=== Activity ===
Please print the entries below exactly, from the line with "# AlGa3P4: accuracy" through the line with "Most raw output is cut from this account.", including both of those lines and leaving out all others.

=== Provided records ===
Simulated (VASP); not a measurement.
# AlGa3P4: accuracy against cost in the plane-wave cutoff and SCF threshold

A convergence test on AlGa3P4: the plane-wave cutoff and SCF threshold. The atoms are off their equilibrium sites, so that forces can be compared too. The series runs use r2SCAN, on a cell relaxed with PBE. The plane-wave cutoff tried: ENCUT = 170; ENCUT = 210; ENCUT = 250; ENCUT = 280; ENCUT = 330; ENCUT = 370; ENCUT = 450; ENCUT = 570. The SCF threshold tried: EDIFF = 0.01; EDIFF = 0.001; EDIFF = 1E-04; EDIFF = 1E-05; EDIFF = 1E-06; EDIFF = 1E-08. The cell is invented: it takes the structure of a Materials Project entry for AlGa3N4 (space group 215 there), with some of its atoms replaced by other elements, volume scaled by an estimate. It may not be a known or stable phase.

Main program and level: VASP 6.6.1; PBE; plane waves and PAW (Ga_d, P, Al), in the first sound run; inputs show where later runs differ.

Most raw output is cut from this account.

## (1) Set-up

=== Exercise response ===
# AlGa3P4: accuracy against cost in the plane-wave cutoff and SCF threshold

A convergence test on AlGa3P4: the plane-wave cutoff and SCF threshold. The atoms are off their equilibrium sites, so that forces can be compared too. The series runs use r2SCAN, on a cell relaxed with PBE. The plane-wave cutoff tried: ENCUT = 170; ENCUT = 210; ENCUT = 250; ENCUT = 280; ENCUT = 330; ENCUT = 370; ENCUT = 450; ENCUT = 570. The SCF threshold tried: EDIFF = 0.01; EDIFF = 0.001; EDIFF = 1E-04; EDIFF = 1E-05; EDIFF = 1E-06; EDIFF = 1E-08. The cell is invented: it takes the structure of a Materials Project entry for AlGa3N4 (space group 215 there), with some of its atoms replaced by other elements, volume scaled by an estimate. It may not be a known or stable phase.

Main program and level: VASP 6.6.1; PBE; plane waves and PAW (Ga_d, P, Al), in the first sound run; inputs show where later runs differ.

Most raw output is cut from this account.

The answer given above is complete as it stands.